▶ **Required action**
Among the entries below, only the lines starting at the one with "These are results" and ending at the one with "Describe the path.", both included, are to be printed exactly.

★ ★ ★ ★ ★
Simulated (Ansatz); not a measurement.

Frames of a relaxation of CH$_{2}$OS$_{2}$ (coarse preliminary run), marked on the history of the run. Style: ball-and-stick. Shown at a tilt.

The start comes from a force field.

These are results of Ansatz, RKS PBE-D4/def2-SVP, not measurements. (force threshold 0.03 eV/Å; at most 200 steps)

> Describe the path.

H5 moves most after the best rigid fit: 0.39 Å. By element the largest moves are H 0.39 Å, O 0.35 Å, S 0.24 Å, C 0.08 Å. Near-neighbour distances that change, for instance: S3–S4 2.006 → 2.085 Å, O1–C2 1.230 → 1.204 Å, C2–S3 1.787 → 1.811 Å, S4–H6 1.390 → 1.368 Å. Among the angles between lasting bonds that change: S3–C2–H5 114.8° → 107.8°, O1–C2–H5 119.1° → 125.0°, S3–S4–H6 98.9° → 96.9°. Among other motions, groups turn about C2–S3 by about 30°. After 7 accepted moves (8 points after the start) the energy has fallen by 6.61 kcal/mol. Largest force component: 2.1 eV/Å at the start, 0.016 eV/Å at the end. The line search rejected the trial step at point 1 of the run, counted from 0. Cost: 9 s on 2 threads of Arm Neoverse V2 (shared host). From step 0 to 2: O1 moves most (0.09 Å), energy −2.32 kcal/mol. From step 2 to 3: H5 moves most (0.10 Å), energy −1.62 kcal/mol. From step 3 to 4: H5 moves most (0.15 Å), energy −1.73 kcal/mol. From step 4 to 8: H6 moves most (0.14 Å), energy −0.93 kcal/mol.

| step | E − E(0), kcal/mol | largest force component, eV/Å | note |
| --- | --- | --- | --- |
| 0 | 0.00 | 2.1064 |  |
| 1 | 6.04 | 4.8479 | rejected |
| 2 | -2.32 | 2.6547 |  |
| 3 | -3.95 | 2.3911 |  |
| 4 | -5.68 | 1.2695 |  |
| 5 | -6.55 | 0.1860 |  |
★ ★ ★ ★ ★

▶ **Exercise answer**
These are results of Ansatz, RKS PBE-D4/def2-SVP, not measurements. (force threshold 0.03 eV/Å; at most 200 steps)

> Describe the path.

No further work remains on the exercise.